### WORK REQUEST
From the first line to the last, reproduce the data exactly.

== Segment start ==

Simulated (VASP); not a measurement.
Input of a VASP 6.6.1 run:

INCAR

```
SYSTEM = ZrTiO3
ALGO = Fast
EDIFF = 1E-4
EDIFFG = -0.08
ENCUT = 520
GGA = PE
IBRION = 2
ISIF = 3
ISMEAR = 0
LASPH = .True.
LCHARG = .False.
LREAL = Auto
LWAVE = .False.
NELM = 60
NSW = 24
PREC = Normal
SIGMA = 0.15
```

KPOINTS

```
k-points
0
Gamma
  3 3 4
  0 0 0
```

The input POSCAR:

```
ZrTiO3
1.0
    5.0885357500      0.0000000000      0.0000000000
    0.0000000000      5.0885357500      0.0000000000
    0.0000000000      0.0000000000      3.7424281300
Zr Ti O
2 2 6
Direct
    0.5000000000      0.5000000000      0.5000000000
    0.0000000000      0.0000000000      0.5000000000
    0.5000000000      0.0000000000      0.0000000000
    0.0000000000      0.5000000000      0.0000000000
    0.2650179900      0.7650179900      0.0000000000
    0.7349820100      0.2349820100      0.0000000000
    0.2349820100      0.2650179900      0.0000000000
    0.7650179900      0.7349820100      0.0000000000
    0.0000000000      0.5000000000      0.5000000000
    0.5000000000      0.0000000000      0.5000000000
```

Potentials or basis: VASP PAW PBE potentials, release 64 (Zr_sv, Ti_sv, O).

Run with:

== Segment end ==

### TASK SOLUTION
Simulated (VASP); not a measurement.
Input of a VASP 6.6.1 run:

INCAR

```
SYSTEM = ZrTiO3
ALGO = Fast
EDIFF = 1E-4
EDIFFG = -0.08
ENCUT = 520
GGA = PE
IBRION = 2
ISIF = 3
ISMEAR = 0
LASPH = .True.
LCHARG = .False.
LREAL = Auto
LWAVE = .False.
NELM = 60
NSW = 24
PREC = Normal
SIGMA = 0.15
```

KPOINTS

```
k-points
0
Gamma
  3 3 4
  0 0 0
```

The input POSCAR:

```
ZrTiO3
1.0
    5.0885357500      0.0000000000      0.0000000000
    0.0000000000      5.0885357500      0.0000000000
    0.0000000000      0.0000000000      3.7424281300
Zr Ti O
2 2 6
Direct
    0.5000000000      0.5000000000      0.5000000000
    0.0000000000      0.0000000000      0.5000000000
    0.5000000000      0.0000000000      0.0000000000
    0.0000000000      0.5000000000      0.0000000000
    0.2650179900      0.7650179900      0.0000000000
    0.7349820100      0.2349820100      0.0000000000
    0.2349820100      0.2650179900      0.0000000000
    0.7650179900      0.7349820100      0.0000000000
    0.0000000000      0.5000000000      0.5000000000
    0.5000000000      0.0000000000      0.5000000000
```

Potentials or basis: VASP PAW PBE potentials, release 64 (Zr_sv, Ti_sv, O).

Run with:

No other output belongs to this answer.